→ **Excerpted records**:
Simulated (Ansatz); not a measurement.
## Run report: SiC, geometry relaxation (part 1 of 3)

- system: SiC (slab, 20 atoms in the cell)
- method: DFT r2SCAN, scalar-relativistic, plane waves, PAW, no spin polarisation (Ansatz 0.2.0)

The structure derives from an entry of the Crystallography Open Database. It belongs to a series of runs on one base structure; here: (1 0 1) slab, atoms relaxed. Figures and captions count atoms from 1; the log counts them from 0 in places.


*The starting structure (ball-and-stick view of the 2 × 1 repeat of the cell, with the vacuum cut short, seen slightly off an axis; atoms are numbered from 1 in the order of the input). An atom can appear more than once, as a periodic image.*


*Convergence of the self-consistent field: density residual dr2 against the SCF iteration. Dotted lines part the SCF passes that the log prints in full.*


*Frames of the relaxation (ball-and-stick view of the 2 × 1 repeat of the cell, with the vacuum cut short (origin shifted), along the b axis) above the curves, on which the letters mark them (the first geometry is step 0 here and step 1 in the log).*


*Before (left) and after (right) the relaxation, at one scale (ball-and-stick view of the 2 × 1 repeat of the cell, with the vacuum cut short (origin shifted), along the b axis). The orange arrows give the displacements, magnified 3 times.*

→ **Work instruction**:
Reprint the data above from the opening line to the line holding "in the log).*", inclusive, and nothing else.

→ **Response**:
Simulated (Ansatz); not a measurement.
## Run report: SiC, geometry relaxation (part 1 of 3)

- system: SiC (slab, 20 atoms in the cell)
- method: DFT r2SCAN, scalar-relativistic, plane waves, PAW, no spin polarisation (Ansatz 0.2.0)

The structure derives from an entry of the Crystallography Open Database. It belongs to a series of runs on one base structure; here: (1 0 1) slab, atoms relaxed. Figures and captions count atoms from 1; the log counts them from 0 in places.


*The starting structure (ball-and-stick view of the 2 × 1 repeat of the cell, with the vacuum cut short, seen slightly off an axis; atoms are numbered from 1 in the order of the input). An atom can appear more than once, as a periodic image.*


*Convergence of the self-consistent field: density residual dr2 against the SCF iteration. Dotted lines part the SCF passes that the log prints in full.*


*Frames of the relaxation (ball-and-stick view of the 2 × 1 repeat of the cell, with the vacuum cut short (origin shifted), along the b axis) above the curves, on which the letters mark them (the first geometry is step 0 here and step 1 in the log).*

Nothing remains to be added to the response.